## Assigned task
Each of the records must appear again, exactly as it was written.

+++++

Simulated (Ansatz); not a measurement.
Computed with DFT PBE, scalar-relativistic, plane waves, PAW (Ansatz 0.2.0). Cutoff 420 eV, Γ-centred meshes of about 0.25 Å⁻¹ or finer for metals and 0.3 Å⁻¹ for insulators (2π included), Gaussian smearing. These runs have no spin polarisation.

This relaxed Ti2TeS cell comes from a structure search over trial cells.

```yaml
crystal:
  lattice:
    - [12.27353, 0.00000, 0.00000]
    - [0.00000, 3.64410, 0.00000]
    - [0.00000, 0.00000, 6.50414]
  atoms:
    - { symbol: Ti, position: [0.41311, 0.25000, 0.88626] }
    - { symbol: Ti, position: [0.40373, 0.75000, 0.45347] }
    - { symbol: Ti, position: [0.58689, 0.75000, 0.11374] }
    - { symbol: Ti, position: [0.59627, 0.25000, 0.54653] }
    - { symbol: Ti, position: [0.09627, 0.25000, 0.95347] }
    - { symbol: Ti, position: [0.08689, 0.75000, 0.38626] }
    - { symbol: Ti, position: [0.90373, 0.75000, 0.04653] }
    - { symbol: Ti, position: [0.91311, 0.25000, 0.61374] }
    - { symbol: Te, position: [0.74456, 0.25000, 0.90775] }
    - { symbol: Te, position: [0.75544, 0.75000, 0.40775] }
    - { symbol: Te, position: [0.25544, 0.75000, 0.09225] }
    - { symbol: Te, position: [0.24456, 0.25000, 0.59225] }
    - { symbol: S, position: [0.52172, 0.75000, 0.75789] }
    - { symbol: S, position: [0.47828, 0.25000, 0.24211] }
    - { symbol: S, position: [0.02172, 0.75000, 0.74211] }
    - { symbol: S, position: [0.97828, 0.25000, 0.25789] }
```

+++++

## Answer area
Simulated (Ansatz); not a measurement.
Computed with DFT PBE, scalar-relativistic, plane waves, PAW (Ansatz 0.2.0). Cutoff 420 eV, Γ-centred meshes of about 0.25 Å⁻¹ or finer for metals and 0.3 Å⁻¹ for insulators (2π included), Gaussian smearing. These runs have no spin polarisation.

This relaxed Ti2TeS cell comes from a structure search over trial cells.

```yaml
crystal:
  lattice:
    - [12.27353, 0.00000, 0.00000]
    - [0.00000, 3.64410, 0.00000]
    - [0.00000, 0.00000, 6.50414]
  atoms:
    - { symbol: Ti, position: [0.41311, 0.25000, 0.88626] }
    - { symbol: Ti, position: [0.40373, 0.75000, 0.45347] }
    - { symbol: Ti, position: [0.58689, 0.75000, 0.11374] }
    - { symbol: Ti, position: [0.59627, 0.25000, 0.54653] }
    - { symbol: Ti, position: [0.09627, 0.25000, 0.95347] }
    - { symbol: Ti, position: [0.08689, 0.75000, 0.38626] }
    - { symbol: Ti, position: [0.90373, 0.75000, 0.04653] }
    - { symbol: Ti, position: [0.91311, 0.25000, 0.61374] }
    - { symbol: Te, position: [0.74456, 0.25000, 0.90775] }
    - { symbol: Te, position: [0.75544, 0.75000, 0.40775] }
    - { symbol: Te, position: [0.25544, 0.75000, 0.09225] }
    - { symbol: Te, position: [0.24456, 0.25000, 0.59225] }
    - { symbol: S, position: [0.52172, 0.75000, 0.75789] }
    - { symbol: S, position: [0.47828, 0.25000, 0.24211] }
    - { symbol: S, position: [0.02172, 0.75000, 0.74211] }
    - { symbol: S, position: [0.97828, 0.25000, 0.25789] }
```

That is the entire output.